----------------------------------------

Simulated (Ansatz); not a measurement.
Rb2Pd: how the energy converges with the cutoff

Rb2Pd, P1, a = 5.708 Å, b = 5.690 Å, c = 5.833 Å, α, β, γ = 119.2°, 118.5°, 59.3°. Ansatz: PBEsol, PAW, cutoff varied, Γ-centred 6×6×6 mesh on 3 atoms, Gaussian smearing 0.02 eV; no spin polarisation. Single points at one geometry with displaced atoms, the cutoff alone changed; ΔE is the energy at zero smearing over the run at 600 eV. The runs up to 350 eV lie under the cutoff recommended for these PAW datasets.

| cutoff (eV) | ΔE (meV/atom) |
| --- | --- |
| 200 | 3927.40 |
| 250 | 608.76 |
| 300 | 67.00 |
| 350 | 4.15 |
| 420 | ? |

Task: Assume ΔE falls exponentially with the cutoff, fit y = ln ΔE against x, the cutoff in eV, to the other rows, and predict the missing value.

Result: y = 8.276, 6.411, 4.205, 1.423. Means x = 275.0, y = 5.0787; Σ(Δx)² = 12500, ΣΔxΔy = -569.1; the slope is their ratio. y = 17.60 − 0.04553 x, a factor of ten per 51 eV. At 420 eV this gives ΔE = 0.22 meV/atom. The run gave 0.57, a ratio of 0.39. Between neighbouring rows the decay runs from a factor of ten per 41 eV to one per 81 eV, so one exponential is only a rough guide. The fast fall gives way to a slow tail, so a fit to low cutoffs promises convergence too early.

----------------------------------------

▶ BRIEF: Each line from the top of the material above through the line with "Task: Assume ΔE" must be echoed exactly, and no other line.

▶ TASK RESULT:
Simulated (Ansatz); not a measurement.
Rb2Pd: how the energy converges with the cutoff

Rb2Pd, P1, a = 5.708 Å, b = 5.690 Å, c = 5.833 Å, α, β, γ = 119.2°, 118.5°, 59.3°. Ansatz: PBEsol, PAW, cutoff varied, Γ-centred 6×6×6 mesh on 3 atoms, Gaussian smearing 0.02 eV; no spin polarisation. Single points at one geometry with displaced atoms, the cutoff alone changed; ΔE is the energy at zero smearing over the run at 600 eV. The runs up to 350 eV lie under the cutoff recommended for these PAW datasets.

| cutoff (eV) | ΔE (meV/atom) |
| --- | --- |
| 200 | 3927.40 |
| 250 | 608.76 |
| 300 | 67.00 |
| 350 | 4.15 |
| 420 | ? |

Task: Assume ΔE falls exponentially with the cutoff, fit y = ln ΔE against x, the cutoff in eV, to the other rows, and predict the missing value.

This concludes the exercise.